▸ INFORMATION SUPPLIED
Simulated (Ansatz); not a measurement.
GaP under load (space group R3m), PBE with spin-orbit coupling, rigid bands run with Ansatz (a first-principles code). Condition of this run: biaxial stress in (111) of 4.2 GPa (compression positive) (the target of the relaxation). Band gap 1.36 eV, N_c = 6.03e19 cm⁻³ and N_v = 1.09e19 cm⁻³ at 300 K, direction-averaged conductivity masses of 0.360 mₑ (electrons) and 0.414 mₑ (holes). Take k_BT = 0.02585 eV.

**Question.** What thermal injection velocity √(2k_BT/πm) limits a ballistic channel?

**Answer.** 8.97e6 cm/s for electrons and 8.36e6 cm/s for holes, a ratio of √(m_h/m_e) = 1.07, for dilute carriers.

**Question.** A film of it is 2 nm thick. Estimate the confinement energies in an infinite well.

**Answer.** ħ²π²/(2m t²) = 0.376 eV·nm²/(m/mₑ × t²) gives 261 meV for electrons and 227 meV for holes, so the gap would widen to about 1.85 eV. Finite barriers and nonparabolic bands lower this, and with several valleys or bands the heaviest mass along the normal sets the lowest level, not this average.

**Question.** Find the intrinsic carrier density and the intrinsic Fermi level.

▸ REQUIRED ACTION
All of the material above should be printed exactly as it appears.

▸ EXERCISE OUTPUT
Simulated (Ansatz); not a measurement.
GaP under load (space group R3m), PBE with spin-orbit coupling, rigid bands run with Ansatz (a first-principles code). Condition of this run: biaxial stress in (111) of 4.2 GPa (compression positive) (the target of the relaxation). Band gap 1.36 eV, N_c = 6.03e19 cm⁻³ and N_v = 1.09e19 cm⁻³ at 300 K, direction-averaged conductivity masses of 0.360 mₑ (electrons) and 0.414 mₑ (holes). Take k_BT = 0.02585 eV.

**Question.** What thermal injection velocity √(2k_BT/πm) limits a ballistic channel?

**Answer.** 8.97e6 cm/s for electrons and 8.36e6 cm/s for holes, a ratio of √(m_h/m_e) = 1.07, for dilute carriers.

**Question.** A film of it is 2 nm thick. Estimate the confinement energies in an infinite well.

**Answer.** ħ²π²/(2m t²) = 0.376 eV·nm²/(m/mₑ × t²) gives 261 meV for electrons and 227 meV for holes, so the gap would widen to about 1.85 eV. Finite barriers and nonparabolic bands lower this, and with several valleys or bands the heaviest mass along the normal sets the lowest level, not this average.

**Question.** Find the intrinsic carrier density and the intrinsic Fermi level.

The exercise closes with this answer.